Work item
Lines after the one containing "TaC (rock salt, Fm-3m), 2" are to be omitted; print exactly each line from the start of the records up to and including it.

Recorded information

--*--

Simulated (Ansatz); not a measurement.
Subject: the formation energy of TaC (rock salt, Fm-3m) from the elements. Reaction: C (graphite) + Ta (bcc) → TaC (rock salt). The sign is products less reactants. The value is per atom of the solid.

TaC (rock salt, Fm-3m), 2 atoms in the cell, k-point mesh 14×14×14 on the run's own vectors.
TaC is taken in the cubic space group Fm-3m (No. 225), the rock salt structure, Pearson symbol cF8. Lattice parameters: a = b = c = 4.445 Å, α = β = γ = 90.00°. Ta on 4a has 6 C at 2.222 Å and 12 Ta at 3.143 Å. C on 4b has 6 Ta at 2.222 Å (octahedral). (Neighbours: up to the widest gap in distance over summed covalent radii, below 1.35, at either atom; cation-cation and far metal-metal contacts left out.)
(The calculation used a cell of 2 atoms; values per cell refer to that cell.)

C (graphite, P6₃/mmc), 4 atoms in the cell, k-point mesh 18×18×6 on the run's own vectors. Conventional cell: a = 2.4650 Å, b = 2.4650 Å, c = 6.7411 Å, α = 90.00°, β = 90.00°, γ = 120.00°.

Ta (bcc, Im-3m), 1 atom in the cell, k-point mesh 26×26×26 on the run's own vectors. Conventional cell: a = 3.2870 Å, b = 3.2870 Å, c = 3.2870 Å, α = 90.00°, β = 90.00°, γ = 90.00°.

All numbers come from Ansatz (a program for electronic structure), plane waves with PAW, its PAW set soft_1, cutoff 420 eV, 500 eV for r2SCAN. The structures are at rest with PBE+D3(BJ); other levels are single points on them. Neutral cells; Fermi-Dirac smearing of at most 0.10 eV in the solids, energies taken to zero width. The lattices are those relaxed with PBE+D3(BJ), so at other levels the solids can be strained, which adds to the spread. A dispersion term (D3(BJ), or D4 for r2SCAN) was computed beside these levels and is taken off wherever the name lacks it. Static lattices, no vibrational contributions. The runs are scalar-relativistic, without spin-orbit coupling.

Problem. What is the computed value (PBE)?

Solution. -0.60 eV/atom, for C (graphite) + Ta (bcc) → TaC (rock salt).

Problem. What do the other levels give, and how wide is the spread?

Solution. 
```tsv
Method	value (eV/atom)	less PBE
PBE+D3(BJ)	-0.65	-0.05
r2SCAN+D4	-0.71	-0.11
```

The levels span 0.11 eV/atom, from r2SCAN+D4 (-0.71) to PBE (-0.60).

--*--

Response
Simulated (Ansatz); not a measurement.
Subject: the formation energy of TaC (rock salt, Fm-3m) from the elements. Reaction: C (graphite) + Ta (bcc) → TaC (rock salt). The sign is products less reactants. The value is per atom of the solid.

TaC (rock salt, Fm-3m), 2 atoms in the cell, k-point mesh 14×14×14 on the run's own vectors.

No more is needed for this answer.